SOURCE MATERIAL:
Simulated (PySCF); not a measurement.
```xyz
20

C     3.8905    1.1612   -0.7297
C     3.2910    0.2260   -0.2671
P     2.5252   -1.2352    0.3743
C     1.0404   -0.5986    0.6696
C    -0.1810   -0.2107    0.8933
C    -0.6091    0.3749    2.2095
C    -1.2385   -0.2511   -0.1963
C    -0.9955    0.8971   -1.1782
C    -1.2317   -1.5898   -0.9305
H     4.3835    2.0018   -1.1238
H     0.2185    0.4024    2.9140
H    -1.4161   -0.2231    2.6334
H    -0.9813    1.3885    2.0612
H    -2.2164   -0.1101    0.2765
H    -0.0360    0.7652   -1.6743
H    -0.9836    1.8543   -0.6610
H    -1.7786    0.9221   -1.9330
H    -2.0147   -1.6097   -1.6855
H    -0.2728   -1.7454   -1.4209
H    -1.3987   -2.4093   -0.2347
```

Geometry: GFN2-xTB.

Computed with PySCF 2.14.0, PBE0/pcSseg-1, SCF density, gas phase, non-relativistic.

REQUIREMENT: Beginning of the records through the line with "Geometry: GFN2-xTB.": return that span exactly and stop there.

YOUR RESPONSE:
Simulated (PySCF); not a measurement.
```xyz
20

C     3.8905    1.1612   -0.7297
C     3.2910    0.2260   -0.2671
P     2.5252   -1.2352    0.3743
C     1.0404   -0.5986    0.6696
C    -0.1810   -0.2107    0.8933
C    -0.6091    0.3749    2.2095
C    -1.2385   -0.2511   -0.1963
C    -0.9955    0.8971   -1.1782
C    -1.2317   -1.5898   -0.9305
H     4.3835    2.0018   -1.1238
H     0.2185    0.4024    2.9140
H    -1.4161   -0.2231    2.6334
H    -0.9813    1.3885    2.0612
H    -2.2164   -0.1101    0.2765
H    -0.0360    0.7652   -1.6743
H    -0.9836    1.8543   -0.6610
H    -1.7786    0.9221   -1.9330
H    -2.0147   -1.6097   -1.6855
H    -0.2728   -1.7454   -1.4209
H    -1.3987   -2.4093   -0.2347
```

Geometry: GFN2-xTB.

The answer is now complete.